_Work order_
Only the lines from the start of the entries up to and including the line with "Ion backscattering of Nd₅Mg" should be written out, exactly as they stand.

Top of Recorded information

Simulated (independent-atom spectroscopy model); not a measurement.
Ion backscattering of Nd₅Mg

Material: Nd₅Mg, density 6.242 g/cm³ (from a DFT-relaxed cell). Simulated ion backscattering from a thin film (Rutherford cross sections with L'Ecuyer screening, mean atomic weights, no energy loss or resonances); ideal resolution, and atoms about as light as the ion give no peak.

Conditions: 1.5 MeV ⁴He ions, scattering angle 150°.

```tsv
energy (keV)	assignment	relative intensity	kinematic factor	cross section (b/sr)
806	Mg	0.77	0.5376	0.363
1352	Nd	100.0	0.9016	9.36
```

Bottom of Recorded information

_Written answer_
Simulated (independent-atom spectroscopy model); not a measurement.
Ion backscattering of Nd₅Mg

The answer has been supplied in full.